__________________________________________________

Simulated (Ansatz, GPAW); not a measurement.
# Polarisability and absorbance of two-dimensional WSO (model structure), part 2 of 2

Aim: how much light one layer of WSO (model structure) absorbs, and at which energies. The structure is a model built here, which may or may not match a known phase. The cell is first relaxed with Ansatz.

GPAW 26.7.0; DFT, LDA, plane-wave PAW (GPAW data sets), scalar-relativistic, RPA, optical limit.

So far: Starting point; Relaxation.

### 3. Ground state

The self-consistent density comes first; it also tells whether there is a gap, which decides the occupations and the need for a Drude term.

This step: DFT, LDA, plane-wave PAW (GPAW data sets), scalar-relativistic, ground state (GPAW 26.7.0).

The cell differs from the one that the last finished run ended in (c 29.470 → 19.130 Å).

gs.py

__________________________________________________

**WORK ITEM**
Would you please transcribe the lines above exactly, starting with the first line of the material and ending with the line that has "The cell differs"?

**EXERCISE ANSWER**
Simulated (Ansatz, GPAW); not a measurement.
# Polarisability and absorbance of two-dimensional WSO (model structure), part 2 of 2

Aim: how much light one layer of WSO (model structure) absorbs, and at which energies. The structure is a model built here, which may or may not match a known phase. The cell is first relaxed with Ansatz.

GPAW 26.7.0; DFT, LDA, plane-wave PAW (GPAW data sets), scalar-relativistic, RPA, optical limit.

So far: Starting point; Relaxation.

### 3. Ground state

The self-consistent density comes first; it also tells whether there is a gap, which decides the occupations and the need for a Drude term.

This step: DFT, LDA, plane-wave PAW (GPAW data sets), scalar-relativistic, ground state (GPAW 26.7.0).

The cell differs from the one that the last finished run ended in (c 29.470 → 19.130 Å).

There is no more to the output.